== DATA TO EXAMINE ==
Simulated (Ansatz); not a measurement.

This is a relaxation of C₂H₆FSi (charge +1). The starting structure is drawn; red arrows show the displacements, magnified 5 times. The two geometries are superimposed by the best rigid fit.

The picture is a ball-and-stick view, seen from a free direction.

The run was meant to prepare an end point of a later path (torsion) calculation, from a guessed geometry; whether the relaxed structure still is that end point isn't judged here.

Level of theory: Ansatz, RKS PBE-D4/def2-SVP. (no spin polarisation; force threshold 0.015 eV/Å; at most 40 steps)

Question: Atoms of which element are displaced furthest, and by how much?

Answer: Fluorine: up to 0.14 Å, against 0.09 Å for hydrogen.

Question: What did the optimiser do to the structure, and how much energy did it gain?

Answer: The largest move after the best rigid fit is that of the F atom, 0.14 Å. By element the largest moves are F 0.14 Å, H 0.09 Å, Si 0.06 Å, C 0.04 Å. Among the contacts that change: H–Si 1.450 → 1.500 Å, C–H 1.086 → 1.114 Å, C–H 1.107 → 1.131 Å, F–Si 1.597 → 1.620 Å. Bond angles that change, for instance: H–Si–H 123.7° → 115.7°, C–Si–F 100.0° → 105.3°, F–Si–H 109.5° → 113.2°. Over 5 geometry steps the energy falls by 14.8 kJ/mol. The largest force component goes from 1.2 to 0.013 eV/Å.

== ACTIVITY ==
Nothing but the lines from the first line of the listing above through the line holding "Question: What did" should be reproduced, and each must match exactly.

== WRITTEN REPLY ==
Simulated (Ansatz); not a measurement.

This is a relaxation of C₂H₆FSi (charge +1). The starting structure is drawn; red arrows show the displacements, magnified 5 times. The two geometries are superimposed by the best rigid fit.

The picture is a ball-and-stick view, seen from a free direction.

The run was meant to prepare an end point of a later path (torsion) calculation, from a guessed geometry; whether the relaxed structure still is that end point isn't judged here.

Level of theory: Ansatz, RKS PBE-D4/def2-SVP. (no spin polarisation; force threshold 0.015 eV/Å; at most 40 steps)

Question: Atoms of which element are displaced furthest, and by how much?

Answer: Fluorine: up to 0.14 Å, against 0.09 Å for hydrogen.

Question: What did the optimiser do to the structure, and how much energy did it gain?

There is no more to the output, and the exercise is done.